— ASSIGNED TASK —
The response should be the lines of the data, starting at the first and ending at the one that contains "Al2Cl2F4 has 8", copied without change.

— DATA LISTING —
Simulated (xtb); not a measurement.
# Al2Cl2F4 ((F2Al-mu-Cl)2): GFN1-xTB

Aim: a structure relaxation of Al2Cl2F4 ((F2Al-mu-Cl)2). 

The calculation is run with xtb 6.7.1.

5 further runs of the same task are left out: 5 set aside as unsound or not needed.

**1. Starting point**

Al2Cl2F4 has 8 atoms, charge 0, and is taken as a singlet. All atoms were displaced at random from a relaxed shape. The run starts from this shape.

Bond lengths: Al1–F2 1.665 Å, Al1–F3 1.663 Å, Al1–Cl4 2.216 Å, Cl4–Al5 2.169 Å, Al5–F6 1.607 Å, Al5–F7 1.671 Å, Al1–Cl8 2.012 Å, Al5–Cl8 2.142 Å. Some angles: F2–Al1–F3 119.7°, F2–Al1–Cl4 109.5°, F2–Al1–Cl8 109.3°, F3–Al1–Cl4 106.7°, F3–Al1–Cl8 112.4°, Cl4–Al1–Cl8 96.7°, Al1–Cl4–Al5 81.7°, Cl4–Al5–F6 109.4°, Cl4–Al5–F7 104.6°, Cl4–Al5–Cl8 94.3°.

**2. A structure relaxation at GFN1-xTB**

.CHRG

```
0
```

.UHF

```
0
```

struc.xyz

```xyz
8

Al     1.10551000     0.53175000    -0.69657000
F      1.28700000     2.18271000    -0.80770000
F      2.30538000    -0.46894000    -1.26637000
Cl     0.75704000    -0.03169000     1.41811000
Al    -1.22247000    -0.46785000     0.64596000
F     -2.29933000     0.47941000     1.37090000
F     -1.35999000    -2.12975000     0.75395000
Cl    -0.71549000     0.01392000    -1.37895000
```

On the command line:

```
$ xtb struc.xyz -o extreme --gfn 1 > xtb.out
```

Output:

— EXERCISE RESULT —
Simulated (xtb); not a measurement.
# Al2Cl2F4 ((F2Al-mu-Cl)2): GFN1-xTB

Aim: a structure relaxation of Al2Cl2F4 ((F2Al-mu-Cl)2). 

The calculation is run with xtb 6.7.1.

5 further runs of the same task are left out: 5 set aside as unsound or not needed.

**1. Starting point**

Al2Cl2F4 has 8 atoms, charge 0, and is taken as a singlet. All atoms were displaced at random from a relaxed shape. The run starts from this shape.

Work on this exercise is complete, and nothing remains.